ASSIGNED TASK >>
Give the lines of the material verbatim, from the first line to the line with "The numbers are", including both.

RECORDS PROVIDED >>
****************
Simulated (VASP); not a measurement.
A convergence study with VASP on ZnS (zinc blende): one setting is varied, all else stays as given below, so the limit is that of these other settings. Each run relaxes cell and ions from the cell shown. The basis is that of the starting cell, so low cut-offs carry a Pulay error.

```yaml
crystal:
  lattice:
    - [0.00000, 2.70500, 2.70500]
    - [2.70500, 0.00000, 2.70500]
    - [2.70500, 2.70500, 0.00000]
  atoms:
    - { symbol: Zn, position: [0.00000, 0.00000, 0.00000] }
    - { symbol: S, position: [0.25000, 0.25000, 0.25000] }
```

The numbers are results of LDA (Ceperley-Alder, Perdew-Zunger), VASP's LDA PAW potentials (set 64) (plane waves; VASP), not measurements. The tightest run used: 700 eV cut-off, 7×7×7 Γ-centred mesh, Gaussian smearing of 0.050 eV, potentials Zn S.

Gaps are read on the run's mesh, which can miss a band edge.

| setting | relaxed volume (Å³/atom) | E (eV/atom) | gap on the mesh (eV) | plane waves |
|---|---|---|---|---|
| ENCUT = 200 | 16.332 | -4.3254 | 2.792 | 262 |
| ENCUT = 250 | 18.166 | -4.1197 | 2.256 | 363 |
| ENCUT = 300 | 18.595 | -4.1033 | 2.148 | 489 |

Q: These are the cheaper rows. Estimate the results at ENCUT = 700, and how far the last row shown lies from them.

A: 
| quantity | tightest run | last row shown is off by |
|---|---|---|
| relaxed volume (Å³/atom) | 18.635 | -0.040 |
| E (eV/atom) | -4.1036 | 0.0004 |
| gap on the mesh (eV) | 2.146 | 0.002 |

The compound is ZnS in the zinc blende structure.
****************

EXERCISE OUTPUT >>
Simulated (VASP); not a measurement.
A convergence study with VASP on ZnS (zinc blende): one setting is varied, all else stays as given below, so the limit is that of these other settings. Each run relaxes cell and ions from the cell shown. The basis is that of the starting cell, so low cut-offs carry a Pulay error.

```yaml
crystal:
  lattice:
    - [0.00000, 2.70500, 2.70500]
    - [2.70500, 0.00000, 2.70500]
    - [2.70500, 2.70500, 0.00000]
  atoms:
    - { symbol: Zn, position: [0.00000, 0.00000, 0.00000] }
    - { symbol: S, position: [0.25000, 0.25000, 0.25000] }
```

The numbers are results of LDA (Ceperley-Alder, Perdew-Zunger), VASP's LDA PAW potentials (set 64) (plane waves; VASP), not measurements. The tightest run used: 700 eV cut-off, 7×7×7 Γ-centred mesh, Gaussian smearing of 0.050 eV, potentials Zn S.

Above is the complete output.